==================================================
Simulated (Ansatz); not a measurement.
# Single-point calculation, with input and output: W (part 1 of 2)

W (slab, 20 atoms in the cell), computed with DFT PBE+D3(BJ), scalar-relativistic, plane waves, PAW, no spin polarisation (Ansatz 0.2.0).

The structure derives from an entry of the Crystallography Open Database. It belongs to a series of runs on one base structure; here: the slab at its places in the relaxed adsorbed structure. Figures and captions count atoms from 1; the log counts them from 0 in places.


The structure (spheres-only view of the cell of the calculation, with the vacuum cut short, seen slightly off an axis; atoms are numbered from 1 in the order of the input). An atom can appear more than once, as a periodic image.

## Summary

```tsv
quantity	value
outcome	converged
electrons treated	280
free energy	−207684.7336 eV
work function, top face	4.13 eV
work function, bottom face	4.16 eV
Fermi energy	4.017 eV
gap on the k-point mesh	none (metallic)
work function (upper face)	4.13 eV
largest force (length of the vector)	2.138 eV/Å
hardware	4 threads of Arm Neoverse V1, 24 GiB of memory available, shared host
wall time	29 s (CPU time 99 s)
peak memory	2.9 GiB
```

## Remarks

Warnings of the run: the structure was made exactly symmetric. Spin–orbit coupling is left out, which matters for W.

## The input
==================================================

WORK ITEM | Reproduce, please, the lines of the material from its first line down to the line containing "W (slab, 20", keeping both ends and nothing beyond them.

SOLUTION |
Simulated (Ansatz); not a measurement.
# Single-point calculation, with input and output: W (part 1 of 2)

W (slab, 20 atoms in the cell), computed with DFT PBE+D3(BJ), scalar-relativistic, plane waves, PAW, no spin polarisation (Ansatz 0.2.0).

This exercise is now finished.